(Listed entries)
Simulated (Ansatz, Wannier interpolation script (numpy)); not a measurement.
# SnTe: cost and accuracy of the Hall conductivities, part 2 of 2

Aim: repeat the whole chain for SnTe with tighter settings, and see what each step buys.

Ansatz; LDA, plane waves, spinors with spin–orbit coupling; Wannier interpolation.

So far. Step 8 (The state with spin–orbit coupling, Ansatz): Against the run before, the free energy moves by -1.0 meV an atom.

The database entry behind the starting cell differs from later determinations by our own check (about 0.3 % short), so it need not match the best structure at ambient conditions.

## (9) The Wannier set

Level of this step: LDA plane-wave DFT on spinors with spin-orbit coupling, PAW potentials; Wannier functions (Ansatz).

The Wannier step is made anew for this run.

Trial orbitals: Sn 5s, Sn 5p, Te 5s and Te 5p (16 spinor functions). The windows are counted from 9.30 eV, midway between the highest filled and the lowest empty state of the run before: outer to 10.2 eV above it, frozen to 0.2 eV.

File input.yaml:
(End Listed entries)

Brief: Lines from the first one above through the line containing "Trial orbitals: Sn" are to be retyped exactly, both included, and nothing more.

Task answer:
Simulated (Ansatz, Wannier interpolation script (numpy)); not a measurement.
# SnTe: cost and accuracy of the Hall conductivities, part 2 of 2

Aim: repeat the whole chain for SnTe with tighter settings, and see what each step buys.

Ansatz; LDA, plane waves, spinors with spin–orbit coupling; Wannier interpolation.

So far. Step 8 (The state with spin–orbit coupling, Ansatz): Against the run before, the free energy moves by -1.0 meV an atom.

The database entry behind the starting cell differs from later determinations by our own check (about 0.3 % short), so it need not match the best structure at ambient conditions.

## (9) The Wannier set

Level of this step: LDA plane-wave DFT on spinors with spin-orbit coupling, PAW potentials; Wannier functions (Ansatz).

The Wannier step is made anew for this run.

Trial orbitals: Sn 5s, Sn 5p, Te 5s and Te 5p (16 spinor functions). The windows are counted from 9.30 eV, midway between the highest filled and the lowest empty state of the run before: outer to 10.2 eV above it, frozen to 0.2 eV.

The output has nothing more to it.